>>>
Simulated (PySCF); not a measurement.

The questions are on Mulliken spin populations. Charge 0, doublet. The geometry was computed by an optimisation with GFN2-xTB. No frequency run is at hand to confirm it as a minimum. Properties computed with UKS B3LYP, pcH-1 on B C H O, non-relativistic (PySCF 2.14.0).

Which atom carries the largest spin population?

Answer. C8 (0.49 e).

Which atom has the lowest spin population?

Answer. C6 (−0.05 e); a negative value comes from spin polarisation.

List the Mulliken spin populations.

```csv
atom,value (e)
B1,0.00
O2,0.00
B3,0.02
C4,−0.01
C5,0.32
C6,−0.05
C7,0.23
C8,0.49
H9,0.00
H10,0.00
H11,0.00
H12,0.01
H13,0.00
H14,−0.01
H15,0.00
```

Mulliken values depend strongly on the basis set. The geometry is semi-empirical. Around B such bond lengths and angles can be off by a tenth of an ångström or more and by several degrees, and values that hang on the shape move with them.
<<<

* **Work task**
Every line from the start of the material above through the line that contains "The questions are" must be written out exactly, with both ends included.

* **Exercise output**
Simulated (PySCF); not a measurement.

The questions are on Mulliken spin populations. Charge 0, doublet. The geometry was computed by an optimisation with GFN2-xTB. No frequency run is at hand to confirm it as a minimum. Properties computed with UKS B3LYP, pcH-1 on B C H O, non-relativistic (PySCF 2.14.0).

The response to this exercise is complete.